*PROVIDED RECORDS:*

★ ★ ★ ★ ★

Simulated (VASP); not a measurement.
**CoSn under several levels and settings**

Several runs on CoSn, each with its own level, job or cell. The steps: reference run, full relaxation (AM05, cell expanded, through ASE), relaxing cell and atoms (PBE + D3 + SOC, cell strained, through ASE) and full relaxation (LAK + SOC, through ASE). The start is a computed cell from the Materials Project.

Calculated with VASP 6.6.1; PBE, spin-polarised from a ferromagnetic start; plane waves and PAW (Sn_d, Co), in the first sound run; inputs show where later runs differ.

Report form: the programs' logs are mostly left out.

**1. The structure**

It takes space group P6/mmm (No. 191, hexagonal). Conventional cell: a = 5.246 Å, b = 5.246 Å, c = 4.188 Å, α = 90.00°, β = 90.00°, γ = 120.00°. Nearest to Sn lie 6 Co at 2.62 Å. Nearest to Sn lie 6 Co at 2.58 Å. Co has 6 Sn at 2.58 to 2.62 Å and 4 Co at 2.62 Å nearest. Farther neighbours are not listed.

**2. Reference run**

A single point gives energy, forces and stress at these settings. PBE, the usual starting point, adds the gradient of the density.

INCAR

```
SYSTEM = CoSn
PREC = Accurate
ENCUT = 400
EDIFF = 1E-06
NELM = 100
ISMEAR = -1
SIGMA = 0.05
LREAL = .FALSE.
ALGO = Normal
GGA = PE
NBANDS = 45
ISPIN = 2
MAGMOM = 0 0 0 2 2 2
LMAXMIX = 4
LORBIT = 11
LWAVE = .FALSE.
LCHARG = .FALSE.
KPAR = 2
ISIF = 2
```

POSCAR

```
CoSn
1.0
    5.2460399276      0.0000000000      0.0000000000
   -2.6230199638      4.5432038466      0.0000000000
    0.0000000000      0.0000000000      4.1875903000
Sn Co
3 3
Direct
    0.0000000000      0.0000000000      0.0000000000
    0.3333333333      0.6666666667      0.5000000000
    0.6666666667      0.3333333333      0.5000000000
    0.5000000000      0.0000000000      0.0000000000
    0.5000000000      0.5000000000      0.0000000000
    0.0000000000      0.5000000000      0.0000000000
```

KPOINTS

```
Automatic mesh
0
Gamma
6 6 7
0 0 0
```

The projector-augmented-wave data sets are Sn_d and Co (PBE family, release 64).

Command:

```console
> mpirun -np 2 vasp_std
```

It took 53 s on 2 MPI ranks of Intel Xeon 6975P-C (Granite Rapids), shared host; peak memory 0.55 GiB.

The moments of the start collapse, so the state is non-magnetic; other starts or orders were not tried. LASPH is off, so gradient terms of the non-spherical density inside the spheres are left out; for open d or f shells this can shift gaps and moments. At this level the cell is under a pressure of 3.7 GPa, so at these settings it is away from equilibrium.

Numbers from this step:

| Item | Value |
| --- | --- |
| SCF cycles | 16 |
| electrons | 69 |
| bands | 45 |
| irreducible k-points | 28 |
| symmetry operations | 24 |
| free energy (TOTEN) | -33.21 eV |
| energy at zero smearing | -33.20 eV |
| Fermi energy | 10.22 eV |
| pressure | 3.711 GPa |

★ ★ ★ ★ ★

*ASSIGNED TASK:*
Lines from the top of the entries above to the line that contains "Several runs on" should be set down exactly, please, with both ends kept and nothing added.

*EXERCISE OUTPUT:*
Simulated (VASP); not a measurement.
**CoSn under several levels and settings**

Several runs on CoSn, each with its own level, job or cell. The steps: reference run, full relaxation (AM05, cell expanded, through ASE), relaxing cell and atoms (PBE + D3 + SOC, cell strained, through ASE) and full relaxation (LAK + SOC, through ASE). The start is a computed cell from the Materials Project.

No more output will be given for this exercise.